Extract the full listing below without altering a single character.

[Opening Dataset excerpts section]
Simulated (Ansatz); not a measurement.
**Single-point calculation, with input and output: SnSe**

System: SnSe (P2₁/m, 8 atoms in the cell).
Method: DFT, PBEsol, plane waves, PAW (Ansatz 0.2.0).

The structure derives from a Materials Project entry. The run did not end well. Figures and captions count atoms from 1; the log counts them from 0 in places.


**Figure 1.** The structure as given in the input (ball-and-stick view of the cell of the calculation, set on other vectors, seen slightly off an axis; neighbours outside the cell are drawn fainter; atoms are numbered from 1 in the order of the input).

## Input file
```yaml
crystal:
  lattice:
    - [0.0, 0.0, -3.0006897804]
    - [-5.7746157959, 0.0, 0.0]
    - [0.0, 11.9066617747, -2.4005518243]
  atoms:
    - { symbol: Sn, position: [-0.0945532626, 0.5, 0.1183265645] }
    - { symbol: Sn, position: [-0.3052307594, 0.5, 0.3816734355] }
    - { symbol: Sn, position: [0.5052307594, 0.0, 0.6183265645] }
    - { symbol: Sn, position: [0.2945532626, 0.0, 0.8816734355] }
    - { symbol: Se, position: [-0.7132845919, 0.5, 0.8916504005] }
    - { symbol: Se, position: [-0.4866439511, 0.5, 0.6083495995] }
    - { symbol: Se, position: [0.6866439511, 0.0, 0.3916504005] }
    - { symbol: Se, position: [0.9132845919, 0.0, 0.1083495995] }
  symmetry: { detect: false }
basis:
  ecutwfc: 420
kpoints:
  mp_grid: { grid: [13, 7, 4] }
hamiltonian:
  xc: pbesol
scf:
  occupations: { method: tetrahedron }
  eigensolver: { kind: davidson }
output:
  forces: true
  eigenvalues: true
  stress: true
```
[Closing Dataset excerpts section]

• Task solution:
Simulated (Ansatz); not a measurement.
**Single-point calculation, with input and output: SnSe**

System: SnSe (P2₁/m, 8 atoms in the cell).
Method: DFT, PBEsol, plane waves, PAW (Ansatz 0.2.0).

The structure derives from a Materials Project entry. The run did not end well. Figures and captions count atoms from 1; the log counts them from 0 in places.


**Figure 1.** The structure as given in the input (ball-and-stick view of the cell of the calculation, set on other vectors, seen slightly off an axis; neighbours outside the cell are drawn fainter; atoms are numbered from 1 in the order of the input).

## Input file
```yaml
crystal:
  lattice:
    - [0.0, 0.0, -3.0006897804]
    - [-5.7746157959, 0.0, 0.0]
    - [0.0, 11.9066617747, -2.4005518243]
  atoms:
    - { symbol: Sn, position: [-0.0945532626, 0.5, 0.1183265645] }
    - { symbol: Sn, position: [-0.3052307594, 0.5, 0.3816734355] }
    - { symbol: Sn, position: [0.5052307594, 0.0, 0.6183265645] }
    - { symbol: Sn, position: [0.2945532626, 0.0, 0.8816734355] }
    - { symbol: Se, position: [-0.7132845919, 0.5, 0.8916504005] }
    - { symbol: Se, position: [-0.4866439511, 0.5, 0.6083495995] }
    - { symbol: Se, position: [0.6866439511, 0.0, 0.3916504005] }
    - { symbol: Se, position: [0.9132845919, 0.0, 0.1083495995] }
  symmetry: { detect: false }
basis:
  ecutwfc: 420
kpoints:
  mp_grid: { grid: [13, 7, 4] }
hamiltonian:
  xc: pbesol
scf:
  occupations: { method: tetrahedron }
  eigensolver: { kind: davidson }
output:
  forces: true
  eigenvalues: true
  stress: true
```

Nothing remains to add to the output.